- Brief: Give back exactly the lines of the entries below from the line with "Fill in the bracketed values." to the line with "[Logs are printed", inclusive, and only those.

--- Given information Enclosed Below ---
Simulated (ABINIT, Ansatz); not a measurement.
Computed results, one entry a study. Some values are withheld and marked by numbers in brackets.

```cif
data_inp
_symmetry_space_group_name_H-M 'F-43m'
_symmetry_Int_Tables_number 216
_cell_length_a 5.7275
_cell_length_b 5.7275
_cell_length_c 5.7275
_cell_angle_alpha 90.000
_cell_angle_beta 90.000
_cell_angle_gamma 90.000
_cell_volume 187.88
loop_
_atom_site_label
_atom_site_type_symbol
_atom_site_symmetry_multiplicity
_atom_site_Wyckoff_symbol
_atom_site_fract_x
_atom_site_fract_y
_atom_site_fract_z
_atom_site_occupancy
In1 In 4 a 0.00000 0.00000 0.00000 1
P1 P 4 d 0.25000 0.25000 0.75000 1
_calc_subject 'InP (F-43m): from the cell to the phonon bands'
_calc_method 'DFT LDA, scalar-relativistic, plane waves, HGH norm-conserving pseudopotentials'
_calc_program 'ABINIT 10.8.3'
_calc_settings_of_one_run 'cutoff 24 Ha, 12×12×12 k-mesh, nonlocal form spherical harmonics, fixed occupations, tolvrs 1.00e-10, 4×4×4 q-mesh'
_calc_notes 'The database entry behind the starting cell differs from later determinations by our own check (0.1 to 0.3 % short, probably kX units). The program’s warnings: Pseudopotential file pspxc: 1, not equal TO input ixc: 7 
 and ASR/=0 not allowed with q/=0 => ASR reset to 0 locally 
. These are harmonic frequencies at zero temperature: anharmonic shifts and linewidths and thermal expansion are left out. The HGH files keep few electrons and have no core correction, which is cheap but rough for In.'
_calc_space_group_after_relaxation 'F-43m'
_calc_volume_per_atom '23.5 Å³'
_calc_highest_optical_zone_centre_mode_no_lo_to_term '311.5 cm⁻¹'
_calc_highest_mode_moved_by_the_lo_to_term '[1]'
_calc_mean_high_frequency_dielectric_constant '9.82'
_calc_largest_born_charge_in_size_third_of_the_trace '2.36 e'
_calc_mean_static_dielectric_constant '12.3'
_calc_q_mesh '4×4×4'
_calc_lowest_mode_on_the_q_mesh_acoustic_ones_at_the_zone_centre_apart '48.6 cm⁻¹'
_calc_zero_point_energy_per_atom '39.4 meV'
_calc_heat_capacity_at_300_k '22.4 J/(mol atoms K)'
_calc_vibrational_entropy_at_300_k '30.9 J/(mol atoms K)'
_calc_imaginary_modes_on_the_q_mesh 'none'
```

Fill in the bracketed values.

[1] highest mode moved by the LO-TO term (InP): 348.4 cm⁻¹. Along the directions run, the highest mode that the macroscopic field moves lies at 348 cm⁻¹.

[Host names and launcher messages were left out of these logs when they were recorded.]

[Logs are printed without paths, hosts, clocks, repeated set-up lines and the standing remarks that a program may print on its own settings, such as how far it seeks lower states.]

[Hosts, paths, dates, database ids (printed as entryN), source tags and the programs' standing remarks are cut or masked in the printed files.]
--- End of Enclosed Given information ---

- Expected answer:
Fill in the bracketed values.

[1] highest mode moved by the LO-TO term (InP): 348.4 cm⁻¹. Along the directions run, the highest mode that the macroscopic field moves lies at 348 cm⁻¹.

[Host names and launcher messages were left out of these logs when they were recorded.]

[Logs are printed without paths, hosts, clocks, repeated set-up lines and the standing remarks that a program may print on its own settings, such as how far it seeks lower states.]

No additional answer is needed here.